----- Data under study -----

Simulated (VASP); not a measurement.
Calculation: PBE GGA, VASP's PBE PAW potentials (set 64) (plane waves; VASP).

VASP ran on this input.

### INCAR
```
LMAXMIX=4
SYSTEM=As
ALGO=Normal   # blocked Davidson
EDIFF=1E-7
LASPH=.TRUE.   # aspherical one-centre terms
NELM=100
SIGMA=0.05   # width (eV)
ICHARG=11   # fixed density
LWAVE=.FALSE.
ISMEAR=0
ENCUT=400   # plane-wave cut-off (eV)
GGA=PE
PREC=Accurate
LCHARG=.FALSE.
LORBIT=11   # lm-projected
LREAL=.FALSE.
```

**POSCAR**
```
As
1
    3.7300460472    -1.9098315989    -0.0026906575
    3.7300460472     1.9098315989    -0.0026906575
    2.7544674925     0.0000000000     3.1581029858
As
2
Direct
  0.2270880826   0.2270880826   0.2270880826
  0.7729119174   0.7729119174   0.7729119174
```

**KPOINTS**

-----

**Required action**
Without omission, retype the full listing shown above.

**Answer space**
Simulated (VASP); not a measurement.
Calculation: PBE GGA, VASP's PBE PAW potentials (set 64) (plane waves; VASP).

VASP ran on this input.

### INCAR
```
LMAXMIX=4
SYSTEM=As
ALGO=Normal   # blocked Davidson
EDIFF=1E-7
LASPH=.TRUE.   # aspherical one-centre terms
NELM=100
SIGMA=0.05   # width (eV)
ICHARG=11   # fixed density
LWAVE=.FALSE.
ISMEAR=0
ENCUT=400   # plane-wave cut-off (eV)
GGA=PE
PREC=Accurate
LCHARG=.FALSE.
LORBIT=11   # lm-projected
LREAL=.FALSE.
```

**POSCAR**
```
As
1
    3.7300460472    -1.9098315989    -0.0026906575
    3.7300460472     1.9098315989    -0.0026906575
    2.7544674925     0.0000000000     3.1581029858
As
2
Direct
  0.2270880826   0.2270880826   0.2270880826
  0.7729119174   0.7729119174   0.7729119174
```

**KPOINTS**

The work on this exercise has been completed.